**Records shown**
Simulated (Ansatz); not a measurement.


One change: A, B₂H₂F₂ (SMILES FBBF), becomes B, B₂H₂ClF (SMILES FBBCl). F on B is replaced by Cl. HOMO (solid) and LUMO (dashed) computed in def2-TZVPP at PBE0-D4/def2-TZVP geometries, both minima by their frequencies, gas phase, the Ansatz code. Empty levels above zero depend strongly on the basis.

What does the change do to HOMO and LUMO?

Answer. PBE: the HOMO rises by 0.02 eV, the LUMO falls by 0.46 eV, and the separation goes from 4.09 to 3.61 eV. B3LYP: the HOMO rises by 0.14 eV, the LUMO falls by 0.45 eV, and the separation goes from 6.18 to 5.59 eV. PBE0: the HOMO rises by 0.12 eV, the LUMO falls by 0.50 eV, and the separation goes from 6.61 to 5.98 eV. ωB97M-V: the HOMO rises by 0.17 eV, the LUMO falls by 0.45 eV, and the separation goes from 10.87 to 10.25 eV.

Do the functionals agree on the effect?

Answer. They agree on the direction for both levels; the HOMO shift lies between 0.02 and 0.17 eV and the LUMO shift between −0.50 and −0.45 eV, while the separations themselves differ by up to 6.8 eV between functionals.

**Task item**
Write out a verbatim copy of the data, beginning with its first line and ending with the line that contains "Do the functionals agree on the effect?".

**Solution**
Simulated (Ansatz); not a measurement.


One change: A, B₂H₂F₂ (SMILES FBBF), becomes B, B₂H₂ClF (SMILES FBBCl). F on B is replaced by Cl. HOMO (solid) and LUMO (dashed) computed in def2-TZVPP at PBE0-D4/def2-TZVP geometries, both minima by their frequencies, gas phase, the Ansatz code. Empty levels above zero depend strongly on the basis.

What does the change do to HOMO and LUMO?

Answer. PBE: the HOMO rises by 0.02 eV, the LUMO falls by 0.46 eV, and the separation goes from 4.09 to 3.61 eV. B3LYP: the HOMO rises by 0.14 eV, the LUMO falls by 0.45 eV, and the separation goes from 6.18 to 5.59 eV. PBE0: the HOMO rises by 0.12 eV, the LUMO falls by 0.50 eV, and the separation goes from 6.61 to 5.98 eV. ωB97M-V: the HOMO rises by 0.17 eV, the LUMO falls by 0.45 eV, and the separation goes from 10.87 to 10.25 eV.

Do the functionals agree on the effect?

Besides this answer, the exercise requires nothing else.